== Segment start ==

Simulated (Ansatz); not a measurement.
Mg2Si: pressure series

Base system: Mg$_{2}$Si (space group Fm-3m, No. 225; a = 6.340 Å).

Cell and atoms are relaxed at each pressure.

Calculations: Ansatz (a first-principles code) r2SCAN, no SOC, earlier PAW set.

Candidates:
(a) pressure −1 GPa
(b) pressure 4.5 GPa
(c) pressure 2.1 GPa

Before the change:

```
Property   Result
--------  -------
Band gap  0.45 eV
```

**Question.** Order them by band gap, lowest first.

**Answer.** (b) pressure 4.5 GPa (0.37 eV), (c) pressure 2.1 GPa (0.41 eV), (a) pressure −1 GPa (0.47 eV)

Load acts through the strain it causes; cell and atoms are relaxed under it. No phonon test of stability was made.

== Segment end ==

* _BRIEF_:
Emit an exact copy of the lines spanning the start of the records to the line containing "GPa (0.47 eV)", inclusive, and no other output.

* _EXERCISE SOLUTION_:
Simulated (Ansatz); not a measurement.
Mg2Si: pressure series

Base system: Mg$_{2}$Si (space group Fm-3m, No. 225; a = 6.340 Å).

Cell and atoms are relaxed at each pressure.

Calculations: Ansatz (a first-principles code) r2SCAN, no SOC, earlier PAW set.

Candidates:
(a) pressure −1 GPa
(b) pressure 4.5 GPa
(c) pressure 2.1 GPa

Before the change:

```
Property   Result
--------  -------
Band gap  0.45 eV
```

**Question.** Order them by band gap, lowest first.

**Answer.** (b) pressure 4.5 GPa (0.37 eV), (c) pressure 2.1 GPa (0.41 eV), (a) pressure −1 GPa (0.47 eV)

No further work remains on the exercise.